§ Dataset excerpts:
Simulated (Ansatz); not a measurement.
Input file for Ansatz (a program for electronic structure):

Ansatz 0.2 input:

§ Action item:
Every record above must be printed again exactly as it stands.

§ Your solution:
Simulated (Ansatz); not a measurement.
Input file for Ansatz (a program for electronic structure):

Ansatz 0.2 input:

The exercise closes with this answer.